━━ Information ━━

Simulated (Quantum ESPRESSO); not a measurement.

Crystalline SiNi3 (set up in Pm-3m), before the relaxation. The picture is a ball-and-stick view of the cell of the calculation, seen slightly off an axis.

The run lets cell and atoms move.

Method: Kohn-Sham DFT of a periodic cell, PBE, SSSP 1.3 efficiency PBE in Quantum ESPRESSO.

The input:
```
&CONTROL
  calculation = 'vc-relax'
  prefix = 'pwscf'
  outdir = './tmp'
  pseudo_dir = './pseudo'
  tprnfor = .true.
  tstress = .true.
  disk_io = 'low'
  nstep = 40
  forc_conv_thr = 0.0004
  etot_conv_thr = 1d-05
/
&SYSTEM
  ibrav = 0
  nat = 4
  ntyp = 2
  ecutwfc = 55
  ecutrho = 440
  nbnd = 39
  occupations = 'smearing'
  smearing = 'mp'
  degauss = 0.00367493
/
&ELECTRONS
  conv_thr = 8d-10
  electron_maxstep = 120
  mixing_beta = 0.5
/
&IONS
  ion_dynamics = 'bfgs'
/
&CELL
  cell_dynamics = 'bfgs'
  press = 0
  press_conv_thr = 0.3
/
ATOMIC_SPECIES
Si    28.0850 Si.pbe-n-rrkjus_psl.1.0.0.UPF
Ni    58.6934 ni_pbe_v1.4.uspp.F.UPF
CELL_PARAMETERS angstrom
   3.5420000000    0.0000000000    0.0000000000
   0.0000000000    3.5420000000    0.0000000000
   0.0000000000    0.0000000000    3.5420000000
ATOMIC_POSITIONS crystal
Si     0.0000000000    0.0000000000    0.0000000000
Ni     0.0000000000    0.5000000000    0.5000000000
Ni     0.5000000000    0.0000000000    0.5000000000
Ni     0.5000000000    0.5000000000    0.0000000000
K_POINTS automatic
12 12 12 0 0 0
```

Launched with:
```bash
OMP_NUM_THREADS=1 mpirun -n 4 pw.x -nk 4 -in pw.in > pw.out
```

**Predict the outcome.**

━━━

The answer must hold only the lines from the first line of the data through the line bearing "The run lets cell and atoms move.", returned exactly.

Your solution:
Simulated (Quantum ESPRESSO); not a measurement.

Crystalline SiNi3 (set up in Pm-3m), before the relaxation. The picture is a ball-and-stick view of the cell of the calculation, seen slightly off an axis.

The run lets cell and atoms move.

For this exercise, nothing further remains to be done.